Your reply should be the full listing, copied exactly.

Excerpted data:
[Start of section]

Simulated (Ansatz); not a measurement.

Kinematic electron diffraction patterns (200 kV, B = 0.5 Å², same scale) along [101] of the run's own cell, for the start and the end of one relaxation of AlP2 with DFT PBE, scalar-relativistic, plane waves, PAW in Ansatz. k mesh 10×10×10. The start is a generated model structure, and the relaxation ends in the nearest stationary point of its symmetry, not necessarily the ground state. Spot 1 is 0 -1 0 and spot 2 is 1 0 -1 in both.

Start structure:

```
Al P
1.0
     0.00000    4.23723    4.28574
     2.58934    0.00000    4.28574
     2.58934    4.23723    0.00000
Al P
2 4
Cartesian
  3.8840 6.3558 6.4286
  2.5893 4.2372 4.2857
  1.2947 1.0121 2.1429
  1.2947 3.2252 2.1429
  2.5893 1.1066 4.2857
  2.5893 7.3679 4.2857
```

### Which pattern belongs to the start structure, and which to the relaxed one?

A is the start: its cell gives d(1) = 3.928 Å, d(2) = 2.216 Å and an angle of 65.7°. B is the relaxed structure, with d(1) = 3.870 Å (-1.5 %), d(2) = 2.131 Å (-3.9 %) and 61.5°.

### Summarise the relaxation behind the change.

[End of section]

Your solution:
Simulated (Ansatz); not a measurement.

Kinematic electron diffraction patterns (200 kV, B = 0.5 Å², same scale) along [101] of the run's own cell, for the start and the end of one relaxation of AlP2 with DFT PBE, scalar-relativistic, plane waves, PAW in Ansatz. k mesh 10×10×10. The start is a generated model structure, and the relaxation ends in the nearest stationary point of its symmetry, not necessarily the ground state. Spot 1 is 0 -1 0 and spot 2 is 1 0 -1 in both.

Start structure:

```
Al P
1.0
     0.00000    4.23723    4.28574
     2.58934    0.00000    4.28574
     2.58934    4.23723    0.00000
Al P
2 4
Cartesian
  3.8840 6.3558 6.4286
  2.5893 4.2372 4.2857
  1.2947 1.0121 2.1429
  1.2947 3.2252 2.1429
  2.5893 1.1066 4.2857
  2.5893 7.3679 4.2857
```

### Which pattern belongs to the start structure, and which to the relaxed one?

A is the start: its cell gives d(1) = 3.928 Å, d(2) = 2.216 Å and an angle of 65.7°. B is the relaxed structure, with d(1) = 3.870 Å (-1.5 %), d(2) = 2.131 Å (-3.9 %) and 61.5°.

### Summarise the relaxation behind the change.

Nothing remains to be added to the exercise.